**STUDY MATERIAL**.

_ _ _ _

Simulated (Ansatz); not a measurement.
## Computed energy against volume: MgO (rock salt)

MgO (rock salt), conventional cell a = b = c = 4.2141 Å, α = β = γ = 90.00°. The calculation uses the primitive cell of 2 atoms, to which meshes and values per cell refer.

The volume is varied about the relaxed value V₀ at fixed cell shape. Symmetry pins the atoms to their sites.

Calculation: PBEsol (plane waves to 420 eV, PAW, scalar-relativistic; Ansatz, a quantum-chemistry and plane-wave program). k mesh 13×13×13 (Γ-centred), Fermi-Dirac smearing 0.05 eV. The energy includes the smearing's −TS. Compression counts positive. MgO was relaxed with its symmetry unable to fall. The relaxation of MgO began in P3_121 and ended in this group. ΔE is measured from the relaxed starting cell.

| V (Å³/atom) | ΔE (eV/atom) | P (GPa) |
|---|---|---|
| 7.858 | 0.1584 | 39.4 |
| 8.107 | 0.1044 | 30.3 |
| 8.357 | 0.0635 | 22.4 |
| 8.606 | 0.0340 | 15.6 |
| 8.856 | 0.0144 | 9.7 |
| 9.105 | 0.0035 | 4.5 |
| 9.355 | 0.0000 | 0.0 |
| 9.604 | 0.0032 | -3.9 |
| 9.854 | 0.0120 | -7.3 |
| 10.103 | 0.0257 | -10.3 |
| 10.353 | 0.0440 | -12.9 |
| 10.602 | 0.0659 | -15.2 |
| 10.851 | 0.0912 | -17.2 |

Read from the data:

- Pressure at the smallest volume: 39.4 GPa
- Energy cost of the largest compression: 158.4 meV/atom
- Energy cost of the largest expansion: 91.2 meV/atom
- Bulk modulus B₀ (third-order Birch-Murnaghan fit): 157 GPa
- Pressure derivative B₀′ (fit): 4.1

_ _ _ _

**ACTION ITEM**. What you give back must match the material word for word.

**EXERCISE ANSWER**.
Simulated (Ansatz); not a measurement.
## Computed energy against volume: MgO (rock salt)

MgO (rock salt), conventional cell a = b = c = 4.2141 Å, α = β = γ = 90.00°. The calculation uses the primitive cell of 2 atoms, to which meshes and values per cell refer.

The volume is varied about the relaxed value V₀ at fixed cell shape. Symmetry pins the atoms to their sites.

Calculation: PBEsol (plane waves to 420 eV, PAW, scalar-relativistic; Ansatz, a quantum-chemistry and plane-wave program). k mesh 13×13×13 (Γ-centred), Fermi-Dirac smearing 0.05 eV. The energy includes the smearing's −TS. Compression counts positive. MgO was relaxed with its symmetry unable to fall. The relaxation of MgO began in P3_121 and ended in this group. ΔE is measured from the relaxed starting cell.

| V (Å³/atom) | ΔE (eV/atom) | P (GPa) |
|---|---|---|
| 7.858 | 0.1584 | 39.4 |
| 8.107 | 0.1044 | 30.3 |
| 8.357 | 0.0635 | 22.4 |
| 8.606 | 0.0340 | 15.6 |
| 8.856 | 0.0144 | 9.7 |
| 9.105 | 0.0035 | 4.5 |
| 9.355 | 0.0000 | 0.0 |
| 9.604 | 0.0032 | -3.9 |
| 9.854 | 0.0120 | -7.3 |
| 10.103 | 0.0257 | -10.3 |
| 10.353 | 0.0440 | -12.9 |
| 10.602 | 0.0659 | -15.2 |
| 10.851 | 0.0912 | -17.2 |

Read from the data:

- Pressure at the smallest volume: 39.4 GPa
- Energy cost of the largest compression: 158.4 meV/atom
- Energy cost of the largest expansion: 91.2 meV/atom
- Bulk modulus B₀ (third-order Birch-Murnaghan fit): 157 GPa
- Pressure derivative B₀′ (fit): 4.1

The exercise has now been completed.